Brief:
Repeat every line of the data verbatim.

□ □ □ □
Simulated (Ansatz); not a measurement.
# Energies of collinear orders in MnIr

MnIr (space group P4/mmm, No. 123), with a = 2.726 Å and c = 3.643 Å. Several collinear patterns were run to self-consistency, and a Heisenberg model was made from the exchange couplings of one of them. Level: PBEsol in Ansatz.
□ □ □ □

Written reply:
Simulated (Ansatz); not a measurement.
# Energies of collinear orders in MnIr

MnIr (space group P4/mmm, No. 123), with a = 2.726 Å and c = 3.643 Å. Several collinear patterns were run to self-consistency, and a Heisenberg model was made from the exchange couplings of one of them. Level: PBEsol in Ansatz.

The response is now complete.